Set down again exactly the lines of the listing below that fall between the line holding "# C3H9BO (SMILES" and the line holding "PM6 (run 6)**", inclusive.

▶ Provided data:
....

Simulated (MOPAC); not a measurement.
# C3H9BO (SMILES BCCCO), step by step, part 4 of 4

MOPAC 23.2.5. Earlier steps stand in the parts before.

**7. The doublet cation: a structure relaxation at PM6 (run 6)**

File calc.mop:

....

▶ Exercise answer:
# C3H9BO (SMILES BCCCO), step by step, part 4 of 4

MOPAC 23.2.5. Earlier steps stand in the parts before.

**7. The doublet cation: a structure relaxation at PM6 (run 6)**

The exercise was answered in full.